**SOURCE MATERIAL:**
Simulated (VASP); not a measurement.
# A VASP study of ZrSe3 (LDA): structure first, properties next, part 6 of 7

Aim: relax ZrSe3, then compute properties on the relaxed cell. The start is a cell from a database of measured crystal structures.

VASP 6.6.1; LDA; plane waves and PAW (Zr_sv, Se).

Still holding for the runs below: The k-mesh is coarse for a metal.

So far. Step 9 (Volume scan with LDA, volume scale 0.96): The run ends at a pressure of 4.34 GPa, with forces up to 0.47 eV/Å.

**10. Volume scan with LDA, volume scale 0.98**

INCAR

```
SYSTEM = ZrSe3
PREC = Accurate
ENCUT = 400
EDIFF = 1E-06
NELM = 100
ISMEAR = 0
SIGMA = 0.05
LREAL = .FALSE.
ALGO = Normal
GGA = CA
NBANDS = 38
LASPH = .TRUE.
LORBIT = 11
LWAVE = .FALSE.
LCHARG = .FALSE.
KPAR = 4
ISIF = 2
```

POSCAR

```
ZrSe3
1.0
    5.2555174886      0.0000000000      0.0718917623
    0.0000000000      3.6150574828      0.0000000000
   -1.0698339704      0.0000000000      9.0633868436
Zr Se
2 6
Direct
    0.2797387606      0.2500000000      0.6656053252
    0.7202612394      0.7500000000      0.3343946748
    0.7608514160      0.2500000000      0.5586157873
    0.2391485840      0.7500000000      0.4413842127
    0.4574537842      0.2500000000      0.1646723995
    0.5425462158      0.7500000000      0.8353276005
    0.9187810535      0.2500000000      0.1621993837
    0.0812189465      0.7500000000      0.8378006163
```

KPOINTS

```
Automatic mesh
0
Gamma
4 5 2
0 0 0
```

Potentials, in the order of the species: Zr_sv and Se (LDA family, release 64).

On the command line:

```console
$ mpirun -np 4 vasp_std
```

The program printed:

**WORK TASK:**
Go through the data above from its first line and copy each line exactly, stopping once the line with "Still holding for" has been copied.

**TASK OUTPUT:**
Simulated (VASP); not a measurement.
# A VASP study of ZrSe3 (LDA): structure first, properties next, part 6 of 7

Aim: relax ZrSe3, then compute properties on the relaxed cell. The start is a cell from a database of measured crystal structures.

VASP 6.6.1; LDA; plane waves and PAW (Zr_sv, Se).

Still holding for the runs below: The k-mesh is coarse for a metal.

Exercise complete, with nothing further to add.